» Work order:
Some of the lines below need repeating. Reproduce exactly those between the lines holding "# The band structure of CF" and "A single layer", inclusive.

» Recorded data:
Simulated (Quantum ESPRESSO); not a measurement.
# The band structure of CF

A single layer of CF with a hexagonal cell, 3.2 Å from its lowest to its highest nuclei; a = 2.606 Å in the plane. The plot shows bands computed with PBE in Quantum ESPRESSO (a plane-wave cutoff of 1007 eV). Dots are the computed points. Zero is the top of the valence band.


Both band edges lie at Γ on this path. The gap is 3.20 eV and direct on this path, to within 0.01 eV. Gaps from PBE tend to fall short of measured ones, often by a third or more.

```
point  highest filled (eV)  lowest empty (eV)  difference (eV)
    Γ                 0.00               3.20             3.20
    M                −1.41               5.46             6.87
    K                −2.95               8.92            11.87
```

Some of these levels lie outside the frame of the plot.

» Written response:
# The band structure of CF

A single layer of CF with a hexagonal cell, 3.2 Å from its lowest to its highest nuclei; a = 2.606 Å in the plane. The plot shows bands computed with PBE in Quantum ESPRESSO (a plane-wave cutoff of 1007 eV). Dots are the computed points. Zero is the top of the valence band.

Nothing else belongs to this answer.